REQUIRED ACTION — Output the lines below exactly, please, from the first line until the line with "the smearing closes.", counting both.

┌──
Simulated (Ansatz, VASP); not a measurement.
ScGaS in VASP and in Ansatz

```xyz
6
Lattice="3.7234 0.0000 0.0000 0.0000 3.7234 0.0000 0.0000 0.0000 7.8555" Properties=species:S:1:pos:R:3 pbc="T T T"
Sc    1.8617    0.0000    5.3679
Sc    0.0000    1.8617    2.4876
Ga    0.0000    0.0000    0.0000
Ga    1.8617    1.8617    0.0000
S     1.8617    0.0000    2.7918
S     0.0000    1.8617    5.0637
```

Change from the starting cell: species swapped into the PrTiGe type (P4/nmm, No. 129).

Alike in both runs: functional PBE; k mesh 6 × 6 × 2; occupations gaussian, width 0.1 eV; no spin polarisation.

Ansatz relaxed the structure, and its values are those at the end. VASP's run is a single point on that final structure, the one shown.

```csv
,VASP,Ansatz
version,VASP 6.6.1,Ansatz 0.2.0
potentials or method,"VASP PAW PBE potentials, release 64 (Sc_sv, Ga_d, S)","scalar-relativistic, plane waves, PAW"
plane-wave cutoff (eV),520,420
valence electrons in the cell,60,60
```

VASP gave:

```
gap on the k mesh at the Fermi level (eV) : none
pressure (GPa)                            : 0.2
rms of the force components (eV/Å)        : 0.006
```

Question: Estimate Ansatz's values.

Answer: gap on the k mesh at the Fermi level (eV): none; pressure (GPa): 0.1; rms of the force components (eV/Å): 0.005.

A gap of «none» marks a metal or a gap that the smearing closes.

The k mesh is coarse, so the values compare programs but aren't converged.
└──

YOUR RESPONSE —
Simulated (Ansatz, VASP); not a measurement.
ScGaS in VASP and in Ansatz

```xyz
6
Lattice="3.7234 0.0000 0.0000 0.0000 3.7234 0.0000 0.0000 0.0000 7.8555" Properties=species:S:1:pos:R:3 pbc="T T T"
Sc    1.8617    0.0000    5.3679
Sc    0.0000    1.8617    2.4876
Ga    0.0000    0.0000    0.0000
Ga    1.8617    1.8617    0.0000
S     1.8617    0.0000    2.7918
S     0.0000    1.8617    5.0637
```

Change from the starting cell: species swapped into the PrTiGe type (P4/nmm, No. 129).

Alike in both runs: functional PBE; k mesh 6 × 6 × 2; occupations gaussian, width 0.1 eV; no spin polarisation.

Ansatz relaxed the structure, and its values are those at the end. VASP's run is a single point on that final structure, the one shown.

```csv
,VASP,Ansatz
version,VASP 6.6.1,Ansatz 0.2.0
potentials or method,"VASP PAW PBE potentials, release 64 (Sc_sv, Ga_d, S)","scalar-relativistic, plane waves, PAW"
plane-wave cutoff (eV),520,420
valence electrons in the cell,60,60
```

VASP gave:

```
gap on the k mesh at the Fermi level (eV) : none
pressure (GPa)                            : 0.2
rms of the force components (eV/Å)        : 0.006
```

Question: Estimate Ansatz's values.

Answer: gap on the k mesh at the Fermi level (eV): none; pressure (GPa): 0.1; rms of the force components (eV/Å): 0.005.

A gap of «none» marks a metal or a gap that the smearing closes.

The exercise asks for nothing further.